Print all the data, keeping every line exactly as it is.

○ ○ ○ ○ ○

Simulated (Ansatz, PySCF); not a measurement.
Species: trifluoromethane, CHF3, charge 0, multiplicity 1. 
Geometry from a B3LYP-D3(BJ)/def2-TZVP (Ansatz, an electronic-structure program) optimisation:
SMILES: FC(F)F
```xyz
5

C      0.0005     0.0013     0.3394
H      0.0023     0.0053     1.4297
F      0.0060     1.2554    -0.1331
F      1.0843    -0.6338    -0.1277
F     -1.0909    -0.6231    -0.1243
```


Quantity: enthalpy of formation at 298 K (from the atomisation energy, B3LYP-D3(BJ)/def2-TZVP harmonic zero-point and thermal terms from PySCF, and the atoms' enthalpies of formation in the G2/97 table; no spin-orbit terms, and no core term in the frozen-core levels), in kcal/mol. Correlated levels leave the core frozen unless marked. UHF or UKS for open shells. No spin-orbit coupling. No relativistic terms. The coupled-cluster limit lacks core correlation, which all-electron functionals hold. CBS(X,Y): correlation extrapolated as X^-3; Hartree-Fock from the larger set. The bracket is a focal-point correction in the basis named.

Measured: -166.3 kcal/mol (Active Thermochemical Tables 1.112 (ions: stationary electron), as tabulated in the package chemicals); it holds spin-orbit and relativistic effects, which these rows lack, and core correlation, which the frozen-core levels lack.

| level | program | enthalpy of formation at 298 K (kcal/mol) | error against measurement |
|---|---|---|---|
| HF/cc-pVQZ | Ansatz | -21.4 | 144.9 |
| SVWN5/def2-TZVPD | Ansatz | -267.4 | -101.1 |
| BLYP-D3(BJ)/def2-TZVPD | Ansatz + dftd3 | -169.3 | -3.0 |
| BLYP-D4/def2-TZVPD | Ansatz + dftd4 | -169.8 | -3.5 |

○ ○ ○ ○ ○

__Response area__
Simulated (Ansatz, PySCF); not a measurement.
Species: trifluoromethane, CHF3, charge 0, multiplicity 1. 
Geometry from a B3LYP-D3(BJ)/def2-TZVP (Ansatz, an electronic-structure program) optimisation:
SMILES: FC(F)F
```xyz
5

C      0.0005     0.0013     0.3394
H      0.0023     0.0053     1.4297
F      0.0060     1.2554    -0.1331
F      1.0843    -0.6338    -0.1277
F     -1.0909    -0.6231    -0.1243
```


Quantity: enthalpy of formation at 298 K (from the atomisation energy, B3LYP-D3(BJ)/def2-TZVP harmonic zero-point and thermal terms from PySCF, and the atoms' enthalpies of formation in the G2/97 table; no spin-orbit terms, and no core term in the frozen-core levels), in kcal/mol. Correlated levels leave the core frozen unless marked. UHF or UKS for open shells. No spin-orbit coupling. No relativistic terms. The coupled-cluster limit lacks core correlation, which all-electron functionals hold. CBS(X,Y): correlation extrapolated as X^-3; Hartree-Fock from the larger set. The bracket is a focal-point correction in the basis named.

Measured: -166.3 kcal/mol (Active Thermochemical Tables 1.112 (ions: stationary electron), as tabulated in the package chemicals); it holds spin-orbit and relativistic effects, which these rows lack, and core correlation, which the frozen-core levels lack.

| level | program | enthalpy of formation at 298 K (kcal/mol) | error against measurement |
|---|---|---|---|
| HF/cc-pVQZ | Ansatz | -21.4 | 144.9 |
| SVWN5/def2-TZVPD | Ansatz | -267.4 | -101.1 |
| BLYP-D3(BJ)/def2-TZVPD | Ansatz + dftd3 | -169.3 | -3.0 |
| BLYP-D4/def2-TZVPD | Ansatz + dftd4 | -169.8 | -3.5 |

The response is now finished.